**Action item:**
Your answer should be the lines below from the one with "PBE: the HOMO" to the one with "Not on every", both included, given again exactly and with nothing added.

--- START ---
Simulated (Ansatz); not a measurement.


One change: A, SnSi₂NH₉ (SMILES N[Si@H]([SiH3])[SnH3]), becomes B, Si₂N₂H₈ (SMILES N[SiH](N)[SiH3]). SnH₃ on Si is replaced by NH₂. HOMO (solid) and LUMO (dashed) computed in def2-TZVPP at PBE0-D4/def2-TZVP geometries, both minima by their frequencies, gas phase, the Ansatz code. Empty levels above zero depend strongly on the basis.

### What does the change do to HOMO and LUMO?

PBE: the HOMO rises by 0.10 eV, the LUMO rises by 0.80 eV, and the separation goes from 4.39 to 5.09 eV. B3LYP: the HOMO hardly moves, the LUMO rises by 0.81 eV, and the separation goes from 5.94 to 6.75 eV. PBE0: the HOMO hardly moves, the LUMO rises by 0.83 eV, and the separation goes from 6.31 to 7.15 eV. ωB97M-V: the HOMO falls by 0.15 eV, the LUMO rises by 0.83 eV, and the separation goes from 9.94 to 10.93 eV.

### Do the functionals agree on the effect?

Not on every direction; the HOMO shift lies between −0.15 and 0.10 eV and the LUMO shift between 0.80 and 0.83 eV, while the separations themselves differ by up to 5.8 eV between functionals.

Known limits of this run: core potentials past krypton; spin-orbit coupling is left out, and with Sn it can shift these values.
--- END ---

**Task output:**
PBE: the HOMO rises by 0.10 eV, the LUMO rises by 0.80 eV, and the separation goes from 4.39 to 5.09 eV. B3LYP: the HOMO hardly moves, the LUMO rises by 0.81 eV, and the separation goes from 5.94 to 6.75 eV. PBE0: the HOMO hardly moves, the LUMO rises by 0.83 eV, and the separation goes from 6.31 to 7.15 eV. ωB97M-V: the HOMO falls by 0.15 eV, the LUMO rises by 0.83 eV, and the separation goes from 9.94 to 10.93 eV.

### Do the functionals agree on the effect?

Not on every direction; the HOMO shift lies between −0.15 and 0.10 eV and the LUMO shift between 0.80 and 0.83 eV, while the separations themselves differ by up to 5.8 eV between functionals.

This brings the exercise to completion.